■ ■ ■ ■
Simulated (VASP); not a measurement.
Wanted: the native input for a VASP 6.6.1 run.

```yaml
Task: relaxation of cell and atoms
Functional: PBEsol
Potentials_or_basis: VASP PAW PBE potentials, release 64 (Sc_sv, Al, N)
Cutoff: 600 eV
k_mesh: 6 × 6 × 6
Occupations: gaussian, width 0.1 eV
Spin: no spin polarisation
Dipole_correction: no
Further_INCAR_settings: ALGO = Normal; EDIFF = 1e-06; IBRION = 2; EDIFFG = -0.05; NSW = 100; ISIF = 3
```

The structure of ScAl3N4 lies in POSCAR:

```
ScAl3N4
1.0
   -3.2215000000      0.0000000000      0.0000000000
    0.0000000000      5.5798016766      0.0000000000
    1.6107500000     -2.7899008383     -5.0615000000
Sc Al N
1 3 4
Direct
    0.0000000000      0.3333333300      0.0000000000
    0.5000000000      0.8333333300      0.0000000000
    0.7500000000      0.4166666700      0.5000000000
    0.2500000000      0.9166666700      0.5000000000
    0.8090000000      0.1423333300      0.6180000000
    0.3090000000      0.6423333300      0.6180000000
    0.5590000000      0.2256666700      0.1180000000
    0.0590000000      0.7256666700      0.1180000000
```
■ ■ ■ ■

- _Task item_
Take the lines above and retype all of them exactly.

- _Answer area_
Simulated (VASP); not a measurement.
Wanted: the native input for a VASP 6.6.1 run.

```yaml
Task: relaxation of cell and atoms
Functional: PBEsol
Potentials_or_basis: VASP PAW PBE potentials, release 64 (Sc_sv, Al, N)
Cutoff: 600 eV
k_mesh: 6 × 6 × 6
Occupations: gaussian, width 0.1 eV
Spin: no spin polarisation
Dipole_correction: no
Further_INCAR_settings: ALGO = Normal; EDIFF = 1e-06; IBRION = 2; EDIFFG = -0.05; NSW = 100; ISIF = 3
```

The structure of ScAl3N4 lies in POSCAR:

```
ScAl3N4
1.0
   -3.2215000000      0.0000000000      0.0000000000
    0.0000000000      5.5798016766      0.0000000000
    1.6107500000     -2.7899008383     -5.0615000000
Sc Al N
1 3 4
Direct
    0.0000000000      0.3333333300      0.0000000000
    0.5000000000      0.8333333300      0.0000000000
    0.7500000000      0.4166666700      0.5000000000
    0.2500000000      0.9166666700      0.5000000000
    0.8090000000      0.1423333300      0.6180000000
    0.3090000000      0.6423333300      0.6180000000
    0.5590000000      0.2256666700      0.1180000000
    0.0590000000      0.7256666700      0.1180000000
```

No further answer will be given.